■ ■ ■ ■

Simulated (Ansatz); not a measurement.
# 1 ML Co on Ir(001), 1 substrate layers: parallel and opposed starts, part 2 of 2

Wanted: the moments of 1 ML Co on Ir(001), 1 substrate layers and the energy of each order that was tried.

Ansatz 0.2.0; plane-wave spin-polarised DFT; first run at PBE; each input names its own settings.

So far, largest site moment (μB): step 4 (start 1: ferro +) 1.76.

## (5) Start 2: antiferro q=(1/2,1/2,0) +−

■ ■ ■ ■

• [WORK TASK] Please retype all of the data above exactly as written.

• [TASK ANSWER]
Simulated (Ansatz); not a measurement.
# 1 ML Co on Ir(001), 1 substrate layers: parallel and opposed starts, part 2 of 2

Wanted: the moments of 1 ML Co on Ir(001), 1 substrate layers and the energy of each order that was tried.

Ansatz 0.2.0; plane-wave spin-polarised DFT; first run at PBE; each input names its own settings.

So far, largest site moment (μB): step 4 (start 1: ferro +) 1.76.

## (5) Start 2: antiferro q=(1/2,1/2,0) +−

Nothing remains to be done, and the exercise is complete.